[REQUIREMENT]: Look at the entries below and reproduce them exactly.

[Opening DATA PROVIDED section]

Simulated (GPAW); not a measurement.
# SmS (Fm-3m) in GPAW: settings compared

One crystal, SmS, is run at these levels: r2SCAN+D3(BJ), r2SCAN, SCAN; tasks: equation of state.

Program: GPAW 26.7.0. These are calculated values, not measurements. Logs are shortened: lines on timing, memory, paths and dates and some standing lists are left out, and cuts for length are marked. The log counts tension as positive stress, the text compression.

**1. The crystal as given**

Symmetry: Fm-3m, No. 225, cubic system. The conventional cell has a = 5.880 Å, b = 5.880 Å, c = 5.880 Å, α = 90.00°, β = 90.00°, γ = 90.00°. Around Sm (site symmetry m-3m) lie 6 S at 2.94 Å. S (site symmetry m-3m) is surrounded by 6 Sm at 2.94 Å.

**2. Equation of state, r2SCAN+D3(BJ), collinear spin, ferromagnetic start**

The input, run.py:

[Closing DATA PROVIDED section]

[RESPONSE AREA]:
Simulated (GPAW); not a measurement.
# SmS (Fm-3m) in GPAW: settings compared

One crystal, SmS, is run at these levels: r2SCAN+D3(BJ), r2SCAN, SCAN; tasks: equation of state.

Program: GPAW 26.7.0. These are calculated values, not measurements. Logs are shortened: lines on timing, memory, paths and dates and some standing lists are left out, and cuts for length are marked. The log counts tension as positive stress, the text compression.

**1. The crystal as given**

Symmetry: Fm-3m, No. 225, cubic system. The conventional cell has a = 5.880 Å, b = 5.880 Å, c = 5.880 Å, α = 90.00°, β = 90.00°, γ = 90.00°. Around Sm (site symmetry m-3m) lie 6 S at 2.94 Å. S (site symmetry m-3m) is surrounded by 6 Sm at 2.94 Å.

**2. Equation of state, r2SCAN+D3(BJ), collinear spin, ferromagnetic start**

The input, run.py:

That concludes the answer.